» RAW DATA
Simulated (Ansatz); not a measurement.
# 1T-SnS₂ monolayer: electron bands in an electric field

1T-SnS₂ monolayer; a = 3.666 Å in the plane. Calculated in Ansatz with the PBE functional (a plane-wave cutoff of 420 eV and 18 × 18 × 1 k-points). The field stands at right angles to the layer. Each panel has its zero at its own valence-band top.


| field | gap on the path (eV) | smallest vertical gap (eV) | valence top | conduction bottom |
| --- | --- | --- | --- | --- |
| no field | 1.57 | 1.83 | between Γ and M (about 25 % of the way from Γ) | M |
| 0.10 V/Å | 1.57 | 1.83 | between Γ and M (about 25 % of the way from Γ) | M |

» ACTIVITY
Transcribe all of the records exactly.

» WRITTEN REPLY
Simulated (Ansatz); not a measurement.
# 1T-SnS₂ monolayer: electron bands in an electric field

1T-SnS₂ monolayer; a = 3.666 Å in the plane. Calculated in Ansatz with the PBE functional (a plane-wave cutoff of 420 eV and 18 × 18 × 1 k-points). The field stands at right angles to the layer. Each panel has its zero at its own valence-band top.


| field | gap on the path (eV) | smallest vertical gap (eV) | valence top | conduction bottom |
| --- | --- | --- | --- | --- |
| no field | 1.57 | 1.83 | between Γ and M (about 25 % of the way from Γ) | M |
| 0.10 V/Å | 1.57 | 1.83 | between Γ and M (about 25 % of the way from Γ) | M |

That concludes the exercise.